#### ACTION ITEM:
Take the data below and extract the lines from the one with "## 1. Starting point" to the one with "The structure is", inclusive, exactly as written.

#### PROVIDED RECORDS:
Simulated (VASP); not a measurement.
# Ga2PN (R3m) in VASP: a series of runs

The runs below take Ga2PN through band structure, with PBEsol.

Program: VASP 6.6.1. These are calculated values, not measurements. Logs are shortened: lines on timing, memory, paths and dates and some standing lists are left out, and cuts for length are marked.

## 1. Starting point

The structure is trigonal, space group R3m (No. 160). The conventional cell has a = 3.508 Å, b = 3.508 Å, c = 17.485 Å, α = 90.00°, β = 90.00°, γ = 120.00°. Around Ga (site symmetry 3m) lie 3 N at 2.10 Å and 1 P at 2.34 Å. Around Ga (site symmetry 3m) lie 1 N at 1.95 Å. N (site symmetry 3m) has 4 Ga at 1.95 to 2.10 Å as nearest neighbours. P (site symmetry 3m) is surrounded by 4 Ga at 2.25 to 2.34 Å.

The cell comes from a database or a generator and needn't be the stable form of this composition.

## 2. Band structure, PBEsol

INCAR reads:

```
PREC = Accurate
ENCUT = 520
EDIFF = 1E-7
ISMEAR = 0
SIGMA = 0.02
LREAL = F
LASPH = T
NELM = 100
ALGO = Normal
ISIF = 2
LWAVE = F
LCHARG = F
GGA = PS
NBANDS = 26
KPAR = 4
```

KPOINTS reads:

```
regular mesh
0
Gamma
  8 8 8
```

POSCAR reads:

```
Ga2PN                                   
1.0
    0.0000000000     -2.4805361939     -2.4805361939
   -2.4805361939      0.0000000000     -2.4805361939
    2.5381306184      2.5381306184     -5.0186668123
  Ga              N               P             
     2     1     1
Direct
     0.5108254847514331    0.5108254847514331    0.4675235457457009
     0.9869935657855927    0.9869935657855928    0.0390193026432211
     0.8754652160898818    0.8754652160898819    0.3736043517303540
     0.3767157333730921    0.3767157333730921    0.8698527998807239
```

#### WRITTEN RESPONSE:
## 1. Starting point

The structure is trigonal, space group R3m (No. 160). The conventional cell has a = 3.508 Å, b = 3.508 Å, c = 17.485 Å, α = 90.00°, β = 90.00°, γ = 120.00°. Around Ga (site symmetry 3m) lie 3 N at 2.10 Å and 1 P at 2.34 Å. Around Ga (site symmetry 3m) lie 1 N at 1.95 Å. N (site symmetry 3m) has 4 Ga at 1.95 to 2.10 Å as nearest neighbours. P (site symmetry 3m) is surrounded by 4 Ga at 2.25 to 2.34 Å.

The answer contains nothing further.